* **DATASET CONTENT**:
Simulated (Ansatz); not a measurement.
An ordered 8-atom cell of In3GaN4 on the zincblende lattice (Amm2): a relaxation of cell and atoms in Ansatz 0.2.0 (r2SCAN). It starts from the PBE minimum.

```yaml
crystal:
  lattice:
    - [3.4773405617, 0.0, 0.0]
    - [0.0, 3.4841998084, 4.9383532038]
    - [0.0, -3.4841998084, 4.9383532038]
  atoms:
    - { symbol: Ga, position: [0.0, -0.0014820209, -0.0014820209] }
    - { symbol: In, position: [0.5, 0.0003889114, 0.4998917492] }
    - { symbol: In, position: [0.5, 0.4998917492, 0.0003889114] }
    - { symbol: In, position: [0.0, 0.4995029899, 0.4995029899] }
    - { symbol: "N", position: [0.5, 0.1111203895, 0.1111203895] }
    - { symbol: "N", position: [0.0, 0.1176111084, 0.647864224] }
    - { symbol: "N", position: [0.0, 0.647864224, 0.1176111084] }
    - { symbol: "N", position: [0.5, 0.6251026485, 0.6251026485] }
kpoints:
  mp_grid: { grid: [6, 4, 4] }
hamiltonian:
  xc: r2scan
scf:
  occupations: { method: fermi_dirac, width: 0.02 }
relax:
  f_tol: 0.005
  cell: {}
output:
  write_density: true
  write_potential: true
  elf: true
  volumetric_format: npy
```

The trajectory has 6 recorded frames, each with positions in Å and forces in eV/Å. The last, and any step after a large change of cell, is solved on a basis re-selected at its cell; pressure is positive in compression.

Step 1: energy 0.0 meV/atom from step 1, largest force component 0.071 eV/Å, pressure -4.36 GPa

* **ASSIGNED TASK**:
Reproduce the entries in full, exactly as written.

* **YOUR SOLUTION**:
Simulated (Ansatz); not a measurement.
An ordered 8-atom cell of In3GaN4 on the zincblende lattice (Amm2): a relaxation of cell and atoms in Ansatz 0.2.0 (r2SCAN). It starts from the PBE minimum.

```yaml
crystal:
  lattice:
    - [3.4773405617, 0.0, 0.0]
    - [0.0, 3.4841998084, 4.9383532038]
    - [0.0, -3.4841998084, 4.9383532038]
  atoms:
    - { symbol: Ga, position: [0.0, -0.0014820209, -0.0014820209] }
    - { symbol: In, position: [0.5, 0.0003889114, 0.4998917492] }
    - { symbol: In, position: [0.5, 0.4998917492, 0.0003889114] }
    - { symbol: In, position: [0.0, 0.4995029899, 0.4995029899] }
    - { symbol: "N", position: [0.5, 0.1111203895, 0.1111203895] }
    - { symbol: "N", position: [0.0, 0.1176111084, 0.647864224] }
    - { symbol: "N", position: [0.0, 0.647864224, 0.1176111084] }
    - { symbol: "N", position: [0.5, 0.6251026485, 0.6251026485] }
kpoints:
  mp_grid: { grid: [6, 4, 4] }
hamiltonian:
  xc: r2scan
scf:
  occupations: { method: fermi_dirac, width: 0.02 }
relax:
  f_tol: 0.005
  cell: {}
output:
  write_density: true
  write_potential: true
  elf: true
  volumetric_format: npy
```

The trajectory has 6 recorded frames, each with positions in Å and forces in eV/Å. The last, and any step after a large change of cell, is solved on a basis re-selected at its cell; pressure is positive in compression.

Step 1: energy 0.0 meV/atom from step 1, largest force component 0.071 eV/Å, pressure -4.36 GPa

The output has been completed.